===
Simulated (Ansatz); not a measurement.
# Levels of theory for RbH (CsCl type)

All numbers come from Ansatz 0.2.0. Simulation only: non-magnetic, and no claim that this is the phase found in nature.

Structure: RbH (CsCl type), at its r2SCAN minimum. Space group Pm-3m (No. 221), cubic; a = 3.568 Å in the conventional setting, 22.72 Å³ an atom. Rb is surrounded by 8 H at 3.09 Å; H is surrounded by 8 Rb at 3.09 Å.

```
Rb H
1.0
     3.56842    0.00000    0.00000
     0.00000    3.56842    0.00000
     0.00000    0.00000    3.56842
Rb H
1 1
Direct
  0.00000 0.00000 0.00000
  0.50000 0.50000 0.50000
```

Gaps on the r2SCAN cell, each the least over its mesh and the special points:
===

* [REQUIREMENT] Quote the entire listing above exactly.

* [EXERCISE SOLUTION]
Simulated (Ansatz); not a measurement.
# Levels of theory for RbH (CsCl type)

All numbers come from Ansatz 0.2.0. Simulation only: non-magnetic, and no claim that this is the phase found in nature.

Structure: RbH (CsCl type), at its r2SCAN minimum. Space group Pm-3m (No. 221), cubic; a = 3.568 Å in the conventional setting, 22.72 Å³ an atom. Rb is surrounded by 8 H at 3.09 Å; H is surrounded by 8 Rb at 3.09 Å.

```
Rb H
1.0
     3.56842    0.00000    0.00000
     0.00000    3.56842    0.00000
     0.00000    0.00000    3.56842
Rb H
1 1
Direct
  0.00000 0.00000 0.00000
  0.50000 0.50000 0.50000
```

Gaps on the r2SCAN cell, each the least over its mesh and the special points:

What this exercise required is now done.